_Extracted material_:
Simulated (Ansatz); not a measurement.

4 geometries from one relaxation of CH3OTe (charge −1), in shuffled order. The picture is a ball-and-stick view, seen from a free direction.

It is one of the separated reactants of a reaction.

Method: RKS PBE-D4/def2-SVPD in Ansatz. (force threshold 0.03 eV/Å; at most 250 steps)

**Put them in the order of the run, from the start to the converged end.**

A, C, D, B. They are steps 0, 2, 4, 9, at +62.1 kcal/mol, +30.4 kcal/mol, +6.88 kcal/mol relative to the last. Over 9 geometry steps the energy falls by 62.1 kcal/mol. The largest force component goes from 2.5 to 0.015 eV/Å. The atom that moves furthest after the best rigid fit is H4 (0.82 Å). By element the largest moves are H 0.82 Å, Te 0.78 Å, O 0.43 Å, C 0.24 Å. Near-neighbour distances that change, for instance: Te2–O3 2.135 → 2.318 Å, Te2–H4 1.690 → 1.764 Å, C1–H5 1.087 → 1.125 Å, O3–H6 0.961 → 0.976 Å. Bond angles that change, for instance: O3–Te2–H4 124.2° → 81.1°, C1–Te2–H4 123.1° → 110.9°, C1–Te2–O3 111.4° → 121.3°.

_Work item_:
The answer should be an exact copy of the lines from the first line of the data through the line with "the converged end.**" and should contain nothing else.

_Solution_:
Simulated (Ansatz); not a measurement.

4 geometries from one relaxation of CH3OTe (charge −1), in shuffled order. The picture is a ball-and-stick view, seen from a free direction.

It is one of the separated reactants of a reaction.

Method: RKS PBE-D4/def2-SVPD in Ansatz. (force threshold 0.03 eV/Å; at most 250 steps)

**Put them in the order of the run, from the start to the converged end.**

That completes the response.